--- Requirement ---
The entries should be given again in full. Alter nothing.

--- Supplied information ---
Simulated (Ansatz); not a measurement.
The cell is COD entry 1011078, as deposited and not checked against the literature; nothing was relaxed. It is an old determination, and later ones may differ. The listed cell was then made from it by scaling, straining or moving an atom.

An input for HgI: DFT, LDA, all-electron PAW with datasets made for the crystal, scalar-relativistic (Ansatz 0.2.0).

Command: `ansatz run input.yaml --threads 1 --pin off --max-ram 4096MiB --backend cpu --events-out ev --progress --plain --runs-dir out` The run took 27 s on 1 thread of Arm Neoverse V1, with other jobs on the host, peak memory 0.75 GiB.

--- Answer section ---
Simulated (Ansatz); not a measurement.
The cell is COD entry 1011078, as deposited and not checked against the literature; nothing was relaxed. It is an old determination, and later ones may differ. The listed cell was then made from it by scaling, straining or moving an atom.

An input for HgI: DFT, LDA, all-electron PAW with datasets made for the crystal, scalar-relativistic (Ansatz 0.2.0).

Command: `ansatz run input.yaml --threads 1 --pin off --max-ram 4096MiB --backend cpu --events-out ev --progress --plain --runs-dir out` The run took 27 s on 1 thread of Arm Neoverse V1, with other jobs on the host, peak memory 0.75 GiB.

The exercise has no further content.